=== Section Start ===

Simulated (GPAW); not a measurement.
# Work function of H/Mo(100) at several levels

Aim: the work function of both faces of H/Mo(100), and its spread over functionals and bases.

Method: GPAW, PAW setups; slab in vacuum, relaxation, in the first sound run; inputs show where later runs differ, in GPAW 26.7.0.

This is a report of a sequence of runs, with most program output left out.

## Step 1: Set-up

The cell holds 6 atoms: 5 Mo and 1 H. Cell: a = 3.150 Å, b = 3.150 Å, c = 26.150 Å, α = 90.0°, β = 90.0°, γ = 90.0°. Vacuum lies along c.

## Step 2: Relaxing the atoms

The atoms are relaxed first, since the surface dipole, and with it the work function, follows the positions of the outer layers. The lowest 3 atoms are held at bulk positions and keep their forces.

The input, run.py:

=== Section End ===

[WORK ORDER]
Give back exactly the lines above, from the line containing "Method: GPAW, PAW" through the line containing "The cell holds", with both end lines and nothing more.

[TASK SOLUTION]
Method: GPAW, PAW setups; slab in vacuum, relaxation, in the first sound run; inputs show where later runs differ, in GPAW 26.7.0.

This is a report of a sequence of runs, with most program output left out.

## Step 1: Set-up

The cell holds 6 atoms: 5 Mo and 1 H. Cell: a = 3.150 Å, b = 3.150 Å, c = 26.150 Å, α = 90.0°, β = 90.0°, γ = 90.0°. Vacuum lies along c.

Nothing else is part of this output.